※

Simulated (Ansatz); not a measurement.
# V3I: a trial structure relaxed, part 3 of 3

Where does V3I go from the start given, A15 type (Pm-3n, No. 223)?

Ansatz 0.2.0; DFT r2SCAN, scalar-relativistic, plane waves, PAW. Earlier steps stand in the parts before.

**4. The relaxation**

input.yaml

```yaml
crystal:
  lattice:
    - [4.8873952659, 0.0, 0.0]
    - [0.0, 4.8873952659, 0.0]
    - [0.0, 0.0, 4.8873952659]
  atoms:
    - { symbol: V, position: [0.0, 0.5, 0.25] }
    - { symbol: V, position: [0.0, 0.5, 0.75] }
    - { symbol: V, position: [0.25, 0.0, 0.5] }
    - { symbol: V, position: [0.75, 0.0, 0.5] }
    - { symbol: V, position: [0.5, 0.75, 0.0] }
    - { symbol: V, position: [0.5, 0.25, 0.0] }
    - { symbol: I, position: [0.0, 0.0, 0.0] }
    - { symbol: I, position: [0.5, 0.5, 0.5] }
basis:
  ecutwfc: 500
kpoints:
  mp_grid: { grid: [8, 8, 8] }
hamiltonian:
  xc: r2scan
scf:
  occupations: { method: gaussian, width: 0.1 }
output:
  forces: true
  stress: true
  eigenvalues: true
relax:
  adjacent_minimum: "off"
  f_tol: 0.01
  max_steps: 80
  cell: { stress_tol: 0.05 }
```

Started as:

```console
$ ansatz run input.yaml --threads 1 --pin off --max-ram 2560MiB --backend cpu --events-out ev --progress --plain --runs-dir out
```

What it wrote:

※

Work order
Restate the data above word for word.

Exercise result
Simulated (Ansatz); not a measurement.
# V3I: a trial structure relaxed, part 3 of 3

Where does V3I go from the start given, A15 type (Pm-3n, No. 223)?

Ansatz 0.2.0; DFT r2SCAN, scalar-relativistic, plane waves, PAW. Earlier steps stand in the parts before.

**4. The relaxation**

input.yaml

```yaml
crystal:
  lattice:
    - [4.8873952659, 0.0, 0.0]
    - [0.0, 4.8873952659, 0.0]
    - [0.0, 0.0, 4.8873952659]
  atoms:
    - { symbol: V, position: [0.0, 0.5, 0.25] }
    - { symbol: V, position: [0.0, 0.5, 0.75] }
    - { symbol: V, position: [0.25, 0.0, 0.5] }
    - { symbol: V, position: [0.75, 0.0, 0.5] }
    - { symbol: V, position: [0.5, 0.75, 0.0] }
    - { symbol: V, position: [0.5, 0.25, 0.0] }
    - { symbol: I, position: [0.0, 0.0, 0.0] }
    - { symbol: I, position: [0.5, 0.5, 0.5] }
basis:
  ecutwfc: 500
kpoints:
  mp_grid: { grid: [8, 8, 8] }
hamiltonian:
  xc: r2scan
scf:
  occupations: { method: gaussian, width: 0.1 }
output:
  forces: true
  stress: true
  eigenvalues: true
relax:
  adjacent_minimum: "off"
  f_tol: 0.01
  max_steps: 80
  cell: { stress_tol: 0.05 }
```

Started as:

```console
$ ansatz run input.yaml --threads 1 --pin off --max-ram 2560MiB --backend cpu --events-out ev --progress --plain --runs-dir out
```

What it wrote:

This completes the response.